DATA Block Start
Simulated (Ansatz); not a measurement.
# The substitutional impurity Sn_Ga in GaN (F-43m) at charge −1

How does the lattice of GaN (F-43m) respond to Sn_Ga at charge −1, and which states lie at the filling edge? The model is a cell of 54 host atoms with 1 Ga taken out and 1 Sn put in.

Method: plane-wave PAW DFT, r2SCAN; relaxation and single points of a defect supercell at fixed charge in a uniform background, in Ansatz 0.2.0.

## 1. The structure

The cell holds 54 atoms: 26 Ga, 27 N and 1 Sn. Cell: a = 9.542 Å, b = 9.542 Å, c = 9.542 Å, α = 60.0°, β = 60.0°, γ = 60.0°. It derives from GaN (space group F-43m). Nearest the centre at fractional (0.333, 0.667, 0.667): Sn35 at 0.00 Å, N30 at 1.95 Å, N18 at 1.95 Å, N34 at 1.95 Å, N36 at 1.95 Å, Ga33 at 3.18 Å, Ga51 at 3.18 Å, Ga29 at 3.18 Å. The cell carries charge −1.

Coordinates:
DATA Block End

→ WORK TASK: The lines to extract from the data above begin with the line containing "## 1. The structure" and end with the line containing "The cell holds". Extract them exactly, including both.

→ ANSWER SPACE:
## 1. The structure

The cell holds 54 atoms: 26 Ga, 27 N and 1 Sn. Cell: a = 9.542 Å, b = 9.542 Å, c = 9.542 Å, α = 60.0°, β = 60.0°, γ = 60.0°. It derives from GaN (space group F-43m). Nearest the centre at fractional (0.333, 0.667, 0.667): Sn35 at 0.00 Å, N30 at 1.95 Å, N18 at 1.95 Å, N34 at 1.95 Å, N36 at 1.95 Å, Ga33 at 3.18 Å, Ga51 at 3.18 Å, Ga29 at 3.18 Å. The cell carries charge −1.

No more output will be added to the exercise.